Data listing:
____________
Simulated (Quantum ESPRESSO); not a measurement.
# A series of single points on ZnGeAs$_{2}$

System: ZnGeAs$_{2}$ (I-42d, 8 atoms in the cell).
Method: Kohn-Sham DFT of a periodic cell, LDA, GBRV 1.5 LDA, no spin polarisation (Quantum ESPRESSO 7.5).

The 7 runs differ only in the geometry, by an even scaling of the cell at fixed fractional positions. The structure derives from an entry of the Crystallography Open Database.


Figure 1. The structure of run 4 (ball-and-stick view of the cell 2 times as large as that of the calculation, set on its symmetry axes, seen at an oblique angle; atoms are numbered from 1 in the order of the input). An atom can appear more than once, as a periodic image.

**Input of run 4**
____________

Exercise: Copy the lines above exactly, from the very first through the one containing "Method: Kohn-Sham DFT", and include no other line.

Written reply:
Simulated (Quantum ESPRESSO); not a measurement.
# A series of single points on ZnGeAs$_{2}$

System: ZnGeAs$_{2}$ (I-42d, 8 atoms in the cell).
Method: Kohn-Sham DFT of a periodic cell, LDA, GBRV 1.5 LDA, no spin polarisation (Quantum ESPRESSO 7.5).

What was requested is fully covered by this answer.